In the listing that follows, the range to quote begins at the line that has "In a bare MgO" and ends after the line that has "Estimate the electron mass along the axis."; quote it verbatim and add nothing.

►

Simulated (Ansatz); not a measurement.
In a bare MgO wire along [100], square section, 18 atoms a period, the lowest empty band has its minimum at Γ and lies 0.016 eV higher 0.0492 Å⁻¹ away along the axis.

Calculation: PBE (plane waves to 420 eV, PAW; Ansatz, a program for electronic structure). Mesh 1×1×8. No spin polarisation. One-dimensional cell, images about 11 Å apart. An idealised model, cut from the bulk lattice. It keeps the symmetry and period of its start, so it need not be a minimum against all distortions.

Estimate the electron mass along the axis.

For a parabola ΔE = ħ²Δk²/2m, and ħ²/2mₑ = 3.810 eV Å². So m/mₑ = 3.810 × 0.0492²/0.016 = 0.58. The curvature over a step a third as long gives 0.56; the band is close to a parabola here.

◄

**Response box:**
In a bare MgO wire along [100], square section, 18 atoms a period, the lowest empty band has its minimum at Γ and lies 0.016 eV higher 0.0492 Å⁻¹ away along the axis.

Calculation: PBE (plane waves to 420 eV, PAW; Ansatz, a program for electronic structure). Mesh 1×1×8. No spin polarisation. One-dimensional cell, images about 11 Å apart. An idealised model, cut from the bulk lattice. It keeps the symmetry and period of its start, so it need not be a minimum against all distortions.

Estimate the electron mass along the axis.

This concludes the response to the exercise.